□ □ □ □

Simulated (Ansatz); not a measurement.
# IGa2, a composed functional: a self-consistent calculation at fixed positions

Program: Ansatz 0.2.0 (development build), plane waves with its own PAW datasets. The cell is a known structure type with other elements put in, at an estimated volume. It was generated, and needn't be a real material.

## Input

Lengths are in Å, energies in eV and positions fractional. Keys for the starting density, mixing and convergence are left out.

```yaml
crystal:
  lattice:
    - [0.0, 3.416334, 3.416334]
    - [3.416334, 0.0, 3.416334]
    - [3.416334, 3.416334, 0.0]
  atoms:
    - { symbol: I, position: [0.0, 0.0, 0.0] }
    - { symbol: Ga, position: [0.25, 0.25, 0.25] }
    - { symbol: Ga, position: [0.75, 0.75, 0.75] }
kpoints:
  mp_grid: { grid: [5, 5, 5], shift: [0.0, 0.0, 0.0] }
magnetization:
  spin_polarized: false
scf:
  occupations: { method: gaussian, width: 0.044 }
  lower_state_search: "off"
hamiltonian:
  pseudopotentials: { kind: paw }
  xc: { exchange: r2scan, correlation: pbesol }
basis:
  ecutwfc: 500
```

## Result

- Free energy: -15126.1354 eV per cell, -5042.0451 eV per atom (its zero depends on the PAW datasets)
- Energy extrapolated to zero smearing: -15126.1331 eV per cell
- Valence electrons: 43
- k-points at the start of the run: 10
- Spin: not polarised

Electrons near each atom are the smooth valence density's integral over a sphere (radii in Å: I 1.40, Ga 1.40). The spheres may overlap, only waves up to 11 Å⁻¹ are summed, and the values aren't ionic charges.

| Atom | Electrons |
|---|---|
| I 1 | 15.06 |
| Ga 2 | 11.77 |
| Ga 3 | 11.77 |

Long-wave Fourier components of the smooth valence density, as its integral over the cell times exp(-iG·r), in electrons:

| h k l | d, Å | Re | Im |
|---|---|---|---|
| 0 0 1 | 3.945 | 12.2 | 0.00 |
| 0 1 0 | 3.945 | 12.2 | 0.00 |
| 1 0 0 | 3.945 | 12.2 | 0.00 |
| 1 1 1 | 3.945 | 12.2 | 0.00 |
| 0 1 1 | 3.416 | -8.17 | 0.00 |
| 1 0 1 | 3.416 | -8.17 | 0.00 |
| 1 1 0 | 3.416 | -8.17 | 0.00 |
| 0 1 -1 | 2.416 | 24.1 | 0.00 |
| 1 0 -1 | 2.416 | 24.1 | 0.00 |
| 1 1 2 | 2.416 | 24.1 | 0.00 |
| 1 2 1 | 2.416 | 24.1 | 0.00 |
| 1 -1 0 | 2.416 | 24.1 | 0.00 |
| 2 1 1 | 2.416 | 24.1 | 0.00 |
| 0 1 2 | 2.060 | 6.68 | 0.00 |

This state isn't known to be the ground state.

□ □ □ □

# Work instruction
The answer must be a verbatim transcription of the entries above, from the first line through the line that contains "2 | 2.416 | 24.1 | 0.00 |", and nothing more.

# Task result
Simulated (Ansatz); not a measurement.
# IGa2, a composed functional: a self-consistent calculation at fixed positions

Program: Ansatz 0.2.0 (development build), plane waves with its own PAW datasets. The cell is a known structure type with other elements put in, at an estimated volume. It was generated, and needn't be a real material.

## Input

Lengths are in Å, energies in eV and positions fractional. Keys for the starting density, mixing and convergence are left out.

```yaml
crystal:
  lattice:
    - [0.0, 3.416334, 3.416334]
    - [3.416334, 0.0, 3.416334]
    - [3.416334, 3.416334, 0.0]
  atoms:
    - { symbol: I, position: [0.0, 0.0, 0.0] }
    - { symbol: Ga, position: [0.25, 0.25, 0.25] }
    - { symbol: Ga, position: [0.75, 0.75, 0.75] }
kpoints:
  mp_grid: { grid: [5, 5, 5], shift: [0.0, 0.0, 0.0] }
magnetization:
  spin_polarized: false
scf:
  occupations: { method: gaussian, width: 0.044 }
  lower_state_search: "off"
hamiltonian:
  pseudopotentials: { kind: paw }
  xc: { exchange: r2scan, correlation: pbesol }
basis:
  ecutwfc: 500
```

## Result

- Free energy: -15126.1354 eV per cell, -5042.0451 eV per atom (its zero depends on the PAW datasets)
- Energy extrapolated to zero smearing: -15126.1331 eV per cell
- Valence electrons: 43
- k-points at the start of the run: 10
- Spin: not polarised

Electrons near each atom are the smooth valence density's integral over a sphere (radii in Å: I 1.40, Ga 1.40). The spheres may overlap, only waves up to 11 Å⁻¹ are summed, and the values aren't ionic charges.

| Atom | Electrons |
|---|---|
| I 1 | 15.06 |
| Ga 2 | 11.77 |
| Ga 3 | 11.77 |

Long-wave Fourier components of the smooth valence density, as its integral over the cell times exp(-iG·r), in electrons:

| h k l | d, Å | Re | Im |
|---|---|---|---|
| 0 0 1 | 3.945 | 12.2 | 0.00 |
| 0 1 0 | 3.945 | 12.2 | 0.00 |
| 1 0 0 | 3.945 | 12.2 | 0.00 |
| 1 1 1 | 3.945 | 12.2 | 0.00 |
| 0 1 1 | 3.416 | -8.17 | 0.00 |
| 1 0 1 | 3.416 | -8.17 | 0.00 |
| 1 1 0 | 3.416 | -8.17 | 0.00 |
| 0 1 -1 | 2.416 | 24.1 | 0.00 |
| 1 0 -1 | 2.416 | 24.1 | 0.00 |
| 1 1 2 | 2.416 | 24.1 | 0.00 |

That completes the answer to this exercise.